———

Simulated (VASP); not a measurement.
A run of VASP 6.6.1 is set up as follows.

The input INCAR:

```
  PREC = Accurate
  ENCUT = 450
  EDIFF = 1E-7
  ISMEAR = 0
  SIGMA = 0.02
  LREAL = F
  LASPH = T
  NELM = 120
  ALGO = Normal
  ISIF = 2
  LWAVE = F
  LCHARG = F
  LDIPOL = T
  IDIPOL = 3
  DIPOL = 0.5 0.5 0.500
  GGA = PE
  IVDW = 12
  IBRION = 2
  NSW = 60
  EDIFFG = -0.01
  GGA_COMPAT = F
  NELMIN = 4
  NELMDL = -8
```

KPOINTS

———

__REQUIRED ACTION__:
Give the data back in full, matching it character for character.

__YOUR SOLUTION__:
Simulated (VASP); not a measurement.
A run of VASP 6.6.1 is set up as follows.

The input INCAR:

```
  PREC = Accurate
  ENCUT = 450
  EDIFF = 1E-7
  ISMEAR = 0
  SIGMA = 0.02
  LREAL = F
  LASPH = T
  NELM = 120
  ALGO = Normal
  ISIF = 2
  LWAVE = F
  LCHARG = F
  LDIPOL = T
  IDIPOL = 3
  DIPOL = 0.5 0.5 0.500
  GGA = PE
  IVDW = 12
  IBRION = 2
  NSW = 60
  EDIFFG = -0.01
  GGA_COMPAT = F
  NELMIN = 4
  NELMDL = -8
```

KPOINTS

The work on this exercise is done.